◆ **Brief**: The records should be copied out again with no alteration.

◆ **Supplied records**:
Segment Open

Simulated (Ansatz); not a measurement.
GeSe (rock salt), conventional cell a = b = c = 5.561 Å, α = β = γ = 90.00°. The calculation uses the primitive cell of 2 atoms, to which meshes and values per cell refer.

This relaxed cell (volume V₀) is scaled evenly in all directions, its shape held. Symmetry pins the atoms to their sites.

Segment Closed

◆ **Task result**:
Simulated (Ansatz); not a measurement.
GeSe (rock salt), conventional cell a = b = c = 5.561 Å, α = β = γ = 90.00°. The calculation uses the primitive cell of 2 atoms, to which meshes and values per cell refer.

This relaxed cell (volume V₀) is scaled evenly in all directions, its shape held. Symmetry pins the atoms to their sites.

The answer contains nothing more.